**BRIEF:**
All of the data that appears below is to be given again precisely as written.

------------------------------------------------------------

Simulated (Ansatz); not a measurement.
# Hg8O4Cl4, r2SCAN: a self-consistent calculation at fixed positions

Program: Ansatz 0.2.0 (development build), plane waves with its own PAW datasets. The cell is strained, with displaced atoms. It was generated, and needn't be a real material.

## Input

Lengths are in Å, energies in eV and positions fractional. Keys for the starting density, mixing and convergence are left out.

------------------------------------------------------------

**TASK SOLUTION:**
Simulated (Ansatz); not a measurement.
# Hg8O4Cl4, r2SCAN: a self-consistent calculation at fixed positions

Program: Ansatz 0.2.0 (development build), plane waves with its own PAW datasets. The cell is strained, with displaced atoms. It was generated, and needn't be a real material.

## Input

Lengths are in Å, energies in eV and positions fractional. Keys for the starting density, mixing and convergence are left out.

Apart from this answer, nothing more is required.